----- Data for analysis -----

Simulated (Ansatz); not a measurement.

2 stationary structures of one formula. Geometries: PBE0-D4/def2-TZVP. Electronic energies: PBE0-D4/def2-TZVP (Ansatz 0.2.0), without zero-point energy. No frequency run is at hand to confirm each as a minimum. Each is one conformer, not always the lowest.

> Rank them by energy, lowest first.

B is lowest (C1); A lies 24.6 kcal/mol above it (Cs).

-----

* [Activity] Lines from the start of the entries through the one containing "energy, lowest first." are to be set down again exactly, both ends included.

* [Written reply]
Simulated (Ansatz); not a measurement.

2 stationary structures of one formula. Geometries: PBE0-D4/def2-TZVP. Electronic energies: PBE0-D4/def2-TZVP (Ansatz 0.2.0), without zero-point energy. No frequency run is at hand to confirm each as a minimum. Each is one conformer, not always the lowest.

> Rank them by energy, lowest first.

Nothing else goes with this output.